Start of Material shown

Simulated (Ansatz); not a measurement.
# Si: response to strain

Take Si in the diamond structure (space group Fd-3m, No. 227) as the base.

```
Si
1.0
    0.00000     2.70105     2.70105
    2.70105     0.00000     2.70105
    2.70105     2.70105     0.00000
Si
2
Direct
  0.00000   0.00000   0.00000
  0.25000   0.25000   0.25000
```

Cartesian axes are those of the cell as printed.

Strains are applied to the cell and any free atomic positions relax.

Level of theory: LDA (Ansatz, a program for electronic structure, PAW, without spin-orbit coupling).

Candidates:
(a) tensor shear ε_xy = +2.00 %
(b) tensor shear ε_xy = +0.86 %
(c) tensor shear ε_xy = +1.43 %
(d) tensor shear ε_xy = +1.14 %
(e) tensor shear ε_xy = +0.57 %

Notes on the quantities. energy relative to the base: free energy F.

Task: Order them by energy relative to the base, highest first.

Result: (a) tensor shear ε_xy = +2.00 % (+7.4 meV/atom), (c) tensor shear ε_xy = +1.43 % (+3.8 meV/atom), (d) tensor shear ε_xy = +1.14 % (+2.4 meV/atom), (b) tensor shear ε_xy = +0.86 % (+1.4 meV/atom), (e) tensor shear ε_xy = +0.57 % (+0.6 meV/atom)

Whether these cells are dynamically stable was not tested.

End of Material shown

■ Work instruction: Return the listing in full, exactly.

■ Task answer:
Simulated (Ansatz); not a measurement.
# Si: response to strain

Take Si in the diamond structure (space group Fd-3m, No. 227) as the base.

```
Si
1.0
    0.00000     2.70105     2.70105
    2.70105     0.00000     2.70105
    2.70105     2.70105     0.00000
Si
2
Direct
  0.00000   0.00000   0.00000
  0.25000   0.25000   0.25000
```

Cartesian axes are those of the cell as printed.

Strains are applied to the cell and any free atomic positions relax.

Level of theory: LDA (Ansatz, a program for electronic structure, PAW, without spin-orbit coupling).

Candidates:
(a) tensor shear ε_xy = +2.00 %
(b) tensor shear ε_xy = +0.86 %
(c) tensor shear ε_xy = +1.43 %
(d) tensor shear ε_xy = +1.14 %
(e) tensor shear ε_xy = +0.57 %

Notes on the quantities. energy relative to the base: free energy F.

Task: Order them by energy relative to the base, highest first.

Result: (a) tensor shear ε_xy = +2.00 % (+7.4 meV/atom), (c) tensor shear ε_xy = +1.43 % (+3.8 meV/atom), (d) tensor shear ε_xy = +1.14 % (+2.4 meV/atom), (b) tensor shear ε_xy = +0.86 % (+1.4 meV/atom), (e) tensor shear ε_xy = +0.57 % (+0.6 meV/atom)

Whether these cells are dynamically stable was not tested.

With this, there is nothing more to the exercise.